#### Source material ####
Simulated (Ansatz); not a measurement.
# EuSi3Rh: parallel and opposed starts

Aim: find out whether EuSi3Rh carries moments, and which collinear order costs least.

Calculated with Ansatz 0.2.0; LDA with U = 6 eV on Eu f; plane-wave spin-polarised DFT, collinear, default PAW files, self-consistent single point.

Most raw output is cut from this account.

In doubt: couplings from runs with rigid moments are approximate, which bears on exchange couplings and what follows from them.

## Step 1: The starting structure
####

Copy each entry exactly, with nothing added or dropped.

Response
Simulated (Ansatz); not a measurement.
# EuSi3Rh: parallel and opposed starts

Aim: find out whether EuSi3Rh carries moments, and which collinear order costs least.

Calculated with Ansatz 0.2.0; LDA with U = 6 eV on Eu f; plane-wave spin-polarised DFT, collinear, default PAW files, self-consistent single point.

Most raw output is cut from this account.

In doubt: couplings from runs with rigid moments are approximate, which bears on exchange couplings and what follows from them.

## Step 1: The starting structure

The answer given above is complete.